## TASK ITEM
Set the entries down once more, exactly as they are worded.

## LISTED RECORDS
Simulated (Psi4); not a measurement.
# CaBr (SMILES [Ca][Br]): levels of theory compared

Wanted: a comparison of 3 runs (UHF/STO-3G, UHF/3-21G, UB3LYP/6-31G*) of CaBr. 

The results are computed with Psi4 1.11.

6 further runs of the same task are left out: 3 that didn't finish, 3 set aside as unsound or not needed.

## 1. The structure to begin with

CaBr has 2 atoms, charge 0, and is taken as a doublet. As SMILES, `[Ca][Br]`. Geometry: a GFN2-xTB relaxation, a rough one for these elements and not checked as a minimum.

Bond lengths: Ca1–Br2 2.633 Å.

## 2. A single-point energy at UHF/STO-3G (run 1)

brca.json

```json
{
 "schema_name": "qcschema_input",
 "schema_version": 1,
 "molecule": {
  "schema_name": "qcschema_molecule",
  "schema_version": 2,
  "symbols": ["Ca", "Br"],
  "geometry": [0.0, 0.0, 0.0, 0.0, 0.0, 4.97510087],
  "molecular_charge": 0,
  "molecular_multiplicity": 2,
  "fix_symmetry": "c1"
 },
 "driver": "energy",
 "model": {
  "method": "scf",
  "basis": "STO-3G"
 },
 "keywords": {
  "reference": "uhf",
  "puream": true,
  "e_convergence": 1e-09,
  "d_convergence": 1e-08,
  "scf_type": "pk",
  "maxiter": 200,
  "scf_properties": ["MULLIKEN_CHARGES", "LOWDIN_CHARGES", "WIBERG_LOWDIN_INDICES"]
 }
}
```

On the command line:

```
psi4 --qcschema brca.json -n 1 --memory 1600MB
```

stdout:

## EXERCISE RESULT
Simulated (Psi4); not a measurement.
# CaBr (SMILES [Ca][Br]): levels of theory compared

Wanted: a comparison of 3 runs (UHF/STO-3G, UHF/3-21G, UB3LYP/6-31G*) of CaBr. 

The results are computed with Psi4 1.11.

6 further runs of the same task are left out: 3 that didn't finish, 3 set aside as unsound or not needed.

## 1. The structure to begin with

CaBr has 2 atoms, charge 0, and is taken as a doublet. As SMILES, `[Ca][Br]`. Geometry: a GFN2-xTB relaxation, a rough one for these elements and not checked as a minimum.

Bond lengths: Ca1–Br2 2.633 Å.

## 2. A single-point energy at UHF/STO-3G (run 1)

brca.json

```json
{
 "schema_name": "qcschema_input",
 "schema_version": 1,
 "molecule": {
  "schema_name": "qcschema_molecule",
  "schema_version": 2,
  "symbols": ["Ca", "Br"],
  "geometry": [0.0, 0.0, 0.0, 0.0, 0.0, 4.97510087],
  "molecular_charge": 0,
  "molecular_multiplicity": 2,
  "fix_symmetry": "c1"
 },
 "driver": "energy",
 "model": {
  "method": "scf",
  "basis": "STO-3G"
 },
 "keywords": {
  "reference": "uhf",
  "puream": true,
  "e_convergence": 1e-09,
  "d_convergence": 1e-08,
  "scf_type": "pk",
  "maxiter": 200,
  "scf_properties": ["MULLIKEN_CHARGES", "LOWDIN_CHARGES", "WIBERG_LOWDIN_INDICES"]
 }
}
```

On the command line:

```
psi4 --qcschema brca.json -n 1 --memory 1600MB
```

stdout:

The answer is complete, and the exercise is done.